-- BRIEF --
The records that follow are to be reproduced verbatim.

-- DATA PROVIDED --
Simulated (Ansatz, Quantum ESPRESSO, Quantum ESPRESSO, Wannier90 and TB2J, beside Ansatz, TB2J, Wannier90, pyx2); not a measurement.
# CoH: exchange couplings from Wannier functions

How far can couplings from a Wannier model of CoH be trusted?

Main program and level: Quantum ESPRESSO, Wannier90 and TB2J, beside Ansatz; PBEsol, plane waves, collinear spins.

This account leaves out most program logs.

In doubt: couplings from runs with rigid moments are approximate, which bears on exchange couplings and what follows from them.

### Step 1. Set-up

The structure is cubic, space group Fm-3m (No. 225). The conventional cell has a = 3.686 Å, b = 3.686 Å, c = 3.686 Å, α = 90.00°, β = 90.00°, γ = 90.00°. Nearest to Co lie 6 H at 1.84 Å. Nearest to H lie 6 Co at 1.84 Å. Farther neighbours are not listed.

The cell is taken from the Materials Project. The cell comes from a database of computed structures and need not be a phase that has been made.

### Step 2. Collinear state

-- RESPONSE --
Simulated (Ansatz, Quantum ESPRESSO, Quantum ESPRESSO, Wannier90 and TB2J, beside Ansatz, TB2J, Wannier90, pyx2); not a measurement.
# CoH: exchange couplings from Wannier functions

How far can couplings from a Wannier model of CoH be trusted?

Main program and level: Quantum ESPRESSO, Wannier90 and TB2J, beside Ansatz; PBEsol, plane waves, collinear spins.

This account leaves out most program logs.

In doubt: couplings from runs with rigid moments are approximate, which bears on exchange couplings and what follows from them.

### Step 1. Set-up

The structure is cubic, space group Fm-3m (No. 225). The conventional cell has a = 3.686 Å, b = 3.686 Å, c = 3.686 Å, α = 90.00°, β = 90.00°, γ = 90.00°. Nearest to Co lie 6 H at 1.84 Å. Nearest to H lie 6 Co at 1.84 Å. Farther neighbours are not listed.

The cell is taken from the Materials Project. The cell comes from a database of computed structures and need not be a phase that has been made.

### Step 2. Collinear state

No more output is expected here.